- _Listed records_:
--- START ---
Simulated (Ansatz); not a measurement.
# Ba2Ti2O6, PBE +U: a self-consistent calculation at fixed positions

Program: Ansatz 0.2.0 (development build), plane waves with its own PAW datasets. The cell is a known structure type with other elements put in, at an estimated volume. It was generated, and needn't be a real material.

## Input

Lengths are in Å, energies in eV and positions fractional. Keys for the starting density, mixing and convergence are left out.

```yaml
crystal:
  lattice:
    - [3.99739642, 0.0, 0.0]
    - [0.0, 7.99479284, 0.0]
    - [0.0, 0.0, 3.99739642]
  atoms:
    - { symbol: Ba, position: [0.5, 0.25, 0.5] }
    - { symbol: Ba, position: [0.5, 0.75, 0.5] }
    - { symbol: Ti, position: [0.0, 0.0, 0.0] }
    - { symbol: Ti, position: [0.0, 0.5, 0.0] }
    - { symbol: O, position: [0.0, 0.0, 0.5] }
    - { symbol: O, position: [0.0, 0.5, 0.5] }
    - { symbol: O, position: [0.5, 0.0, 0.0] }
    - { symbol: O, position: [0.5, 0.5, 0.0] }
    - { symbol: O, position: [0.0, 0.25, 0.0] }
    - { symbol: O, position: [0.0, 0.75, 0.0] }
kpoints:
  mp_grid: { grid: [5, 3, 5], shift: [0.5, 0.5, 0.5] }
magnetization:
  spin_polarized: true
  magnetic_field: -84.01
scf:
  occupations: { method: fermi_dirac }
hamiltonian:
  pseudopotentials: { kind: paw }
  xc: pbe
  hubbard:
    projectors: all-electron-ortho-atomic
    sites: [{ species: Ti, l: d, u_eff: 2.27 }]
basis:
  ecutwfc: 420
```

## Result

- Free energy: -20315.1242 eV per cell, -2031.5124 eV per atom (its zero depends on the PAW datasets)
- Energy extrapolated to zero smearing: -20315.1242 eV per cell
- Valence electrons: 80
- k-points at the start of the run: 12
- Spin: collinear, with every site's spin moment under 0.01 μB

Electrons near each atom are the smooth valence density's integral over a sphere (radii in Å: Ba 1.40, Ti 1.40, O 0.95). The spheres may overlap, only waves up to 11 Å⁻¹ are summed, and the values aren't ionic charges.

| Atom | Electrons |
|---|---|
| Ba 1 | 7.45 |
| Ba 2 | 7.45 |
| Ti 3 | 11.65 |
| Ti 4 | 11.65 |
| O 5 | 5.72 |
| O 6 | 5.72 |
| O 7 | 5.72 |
--- END ---

- _Assignment_: Within the listing above, give again exactly every line from the line with "3 | 11.65 |" through the line with "O 6 | 5.72 |", both included, and no other line.

- _Written answer_:
| Ti 3 | 11.65 |
| Ti 4 | 11.65 |
| O 5 | 5.72 |
| O 6 | 5.72 |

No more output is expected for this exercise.